**WORK TASK:**
The response must reproduce every record below without alteration.

***** DATA PROVIDED *****
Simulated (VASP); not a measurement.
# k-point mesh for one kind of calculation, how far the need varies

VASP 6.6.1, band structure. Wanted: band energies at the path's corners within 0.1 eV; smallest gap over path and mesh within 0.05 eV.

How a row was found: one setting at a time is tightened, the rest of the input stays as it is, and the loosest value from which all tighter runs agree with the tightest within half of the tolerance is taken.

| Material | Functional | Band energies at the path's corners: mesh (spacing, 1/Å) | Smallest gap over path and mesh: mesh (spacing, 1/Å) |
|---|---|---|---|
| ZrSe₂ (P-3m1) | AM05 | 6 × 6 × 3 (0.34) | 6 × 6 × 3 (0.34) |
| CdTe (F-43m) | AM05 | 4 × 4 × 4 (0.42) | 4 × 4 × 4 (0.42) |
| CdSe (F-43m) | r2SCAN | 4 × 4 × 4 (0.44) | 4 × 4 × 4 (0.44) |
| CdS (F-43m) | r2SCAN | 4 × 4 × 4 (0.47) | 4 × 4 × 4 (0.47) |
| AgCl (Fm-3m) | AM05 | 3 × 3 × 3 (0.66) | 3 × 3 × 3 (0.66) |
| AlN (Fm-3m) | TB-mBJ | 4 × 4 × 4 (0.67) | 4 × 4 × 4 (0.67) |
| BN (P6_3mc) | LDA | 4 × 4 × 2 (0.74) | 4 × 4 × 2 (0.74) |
*****

**PROBLEM SOLUTION:**
Simulated (VASP); not a measurement.
# k-point mesh for one kind of calculation, how far the need varies

VASP 6.6.1, band structure. Wanted: band energies at the path's corners within 0.1 eV; smallest gap over path and mesh within 0.05 eV.

How a row was found: one setting at a time is tightened, the rest of the input stays as it is, and the loosest value from which all tighter runs agree with the tightest within half of the tolerance is taken.

| Material | Functional | Band energies at the path's corners: mesh (spacing, 1/Å) | Smallest gap over path and mesh: mesh (spacing, 1/Å) |
|---|---|---|---|
| ZrSe₂ (P-3m1) | AM05 | 6 × 6 × 3 (0.34) | 6 × 6 × 3 (0.34) |
| CdTe (F-43m) | AM05 | 4 × 4 × 4 (0.42) | 4 × 4 × 4 (0.42) |
| CdSe (F-43m) | r2SCAN | 4 × 4 × 4 (0.44) | 4 × 4 × 4 (0.44) |
| CdS (F-43m) | r2SCAN | 4 × 4 × 4 (0.47) | 4 × 4 × 4 (0.47) |
| AgCl (Fm-3m) | AM05 | 3 × 3 × 3 (0.66) | 3 × 3 × 3 (0.66) |
| AlN (Fm-3m) | TB-mBJ | 4 × 4 × 4 (0.67) | 4 × 4 × 4 (0.67) |
| BN (P6_3mc) | LDA | 4 × 4 × 2 (0.74) | 4 × 4 × 2 (0.74) |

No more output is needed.